*** Opening of Source material ***

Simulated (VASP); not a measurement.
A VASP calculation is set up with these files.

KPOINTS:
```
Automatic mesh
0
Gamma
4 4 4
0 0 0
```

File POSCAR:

*** Close of Source material ***

• **Work item**:
Please return all of the entries exactly as they were given.

• **Task output**:
Simulated (VASP); not a measurement.
A VASP calculation is set up with these files.

KPOINTS:
```
Automatic mesh
0
Gamma
4 4 4
0 0 0
```

File POSCAR:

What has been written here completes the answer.